**WORK ORDER**. Quote the records below word for word, please, from the very first line through the one that contains "48 × 48 × 24 |", and nothing beyond it.

**EXERCISE DATA**.
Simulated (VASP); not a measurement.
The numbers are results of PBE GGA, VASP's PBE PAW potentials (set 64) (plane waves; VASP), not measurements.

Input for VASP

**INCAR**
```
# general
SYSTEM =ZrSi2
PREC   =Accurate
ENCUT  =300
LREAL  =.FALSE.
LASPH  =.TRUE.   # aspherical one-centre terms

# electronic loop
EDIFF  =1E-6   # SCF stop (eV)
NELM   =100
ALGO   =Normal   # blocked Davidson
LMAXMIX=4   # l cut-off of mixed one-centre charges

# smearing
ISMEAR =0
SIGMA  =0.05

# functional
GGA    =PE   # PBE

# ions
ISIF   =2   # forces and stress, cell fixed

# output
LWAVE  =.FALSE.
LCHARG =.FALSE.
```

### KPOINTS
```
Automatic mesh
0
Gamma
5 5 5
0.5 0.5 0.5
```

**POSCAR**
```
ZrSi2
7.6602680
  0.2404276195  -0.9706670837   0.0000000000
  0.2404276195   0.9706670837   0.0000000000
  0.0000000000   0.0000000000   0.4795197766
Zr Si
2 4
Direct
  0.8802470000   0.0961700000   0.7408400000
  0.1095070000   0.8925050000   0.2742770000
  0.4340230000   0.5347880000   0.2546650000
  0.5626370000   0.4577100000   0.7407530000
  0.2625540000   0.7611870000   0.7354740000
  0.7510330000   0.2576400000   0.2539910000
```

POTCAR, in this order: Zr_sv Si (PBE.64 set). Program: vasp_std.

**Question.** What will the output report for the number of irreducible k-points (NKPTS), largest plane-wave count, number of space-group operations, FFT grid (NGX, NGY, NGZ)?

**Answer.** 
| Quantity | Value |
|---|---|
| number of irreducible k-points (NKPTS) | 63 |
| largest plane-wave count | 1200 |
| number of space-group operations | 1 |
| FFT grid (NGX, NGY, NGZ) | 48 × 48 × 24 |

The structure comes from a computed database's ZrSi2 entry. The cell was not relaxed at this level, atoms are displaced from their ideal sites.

**YOUR SOLUTION**.
Simulated (VASP); not a measurement.
The numbers are results of PBE GGA, VASP's PBE PAW potentials (set 64) (plane waves; VASP), not measurements.

Input for VASP

**INCAR**
```
# general
SYSTEM =ZrSi2
PREC   =Accurate
ENCUT  =300
LREAL  =.FALSE.
LASPH  =.TRUE.   # aspherical one-centre terms

# electronic loop
EDIFF  =1E-6   # SCF stop (eV)
NELM   =100
ALGO   =Normal   # blocked Davidson
LMAXMIX=4   # l cut-off of mixed one-centre charges

# smearing
ISMEAR =0
SIGMA  =0.05

# functional
GGA    =PE   # PBE

# ions
ISIF   =2   # forces and stress, cell fixed

# output
LWAVE  =.FALSE.
LCHARG =.FALSE.
```

### KPOINTS
```
Automatic mesh
0
Gamma
5 5 5
0.5 0.5 0.5
```

**POSCAR**
```
ZrSi2
7.6602680
  0.2404276195  -0.9706670837   0.0000000000
  0.2404276195   0.9706670837   0.0000000000
  0.0000000000   0.0000000000   0.4795197766
Zr Si
2 4
Direct
  0.8802470000   0.0961700000   0.7408400000
  0.1095070000   0.8925050000   0.2742770000
  0.4340230000   0.5347880000   0.2546650000
  0.5626370000   0.4577100000   0.7407530000
  0.2625540000   0.7611870000   0.7354740000
  0.7510330000   0.2576400000   0.2539910000
```

POTCAR, in this order: Zr_sv Si (PBE.64 set). Program: vasp_std.

**Question.** What will the output report for the number of irreducible k-points (NKPTS), largest plane-wave count, number of space-group operations, FFT grid (NGX, NGY, NGZ)?

**Answer.** 
| Quantity | Value |
|---|---|
| number of irreducible k-points (NKPTS) | 63 |
| largest plane-wave count | 1200 |
| number of space-group operations | 1 |
| FFT grid (NGX, NGY, NGZ) | 48 × 48 × 24 |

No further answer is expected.